=-=-=

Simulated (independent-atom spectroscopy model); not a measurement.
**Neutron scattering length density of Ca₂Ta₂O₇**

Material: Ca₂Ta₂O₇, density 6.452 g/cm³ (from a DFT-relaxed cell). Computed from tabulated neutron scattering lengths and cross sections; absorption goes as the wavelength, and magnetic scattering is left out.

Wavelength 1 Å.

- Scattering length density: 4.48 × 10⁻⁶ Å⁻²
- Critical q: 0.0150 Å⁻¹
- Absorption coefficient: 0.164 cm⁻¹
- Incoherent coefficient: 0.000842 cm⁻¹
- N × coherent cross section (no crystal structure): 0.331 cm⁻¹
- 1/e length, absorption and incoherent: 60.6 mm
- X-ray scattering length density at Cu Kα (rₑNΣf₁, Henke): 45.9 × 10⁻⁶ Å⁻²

=-=-=

> **Work instruction**: Only the lines from the beginning of the material to the line containing "- 1/e length, absorption" should be echoed, verbatim and in full.

> **Answer section**:
Simulated (independent-atom spectroscopy model); not a measurement.
**Neutron scattering length density of Ca₂Ta₂O₇**

Material: Ca₂Ta₂O₇, density 6.452 g/cm³ (from a DFT-relaxed cell). Computed from tabulated neutron scattering lengths and cross sections; absorption goes as the wavelength, and magnetic scattering is left out.

Wavelength 1 Å.

- Scattering length density: 4.48 × 10⁻⁶ Å⁻²
- Critical q: 0.0150 Å⁻¹
- Absorption coefficient: 0.164 cm⁻¹
- Incoherent coefficient: 0.000842 cm⁻¹
- N × coherent cross section (no crystal structure): 0.331 cm⁻¹
- 1/e length, absorption and incoherent: 60.6 mm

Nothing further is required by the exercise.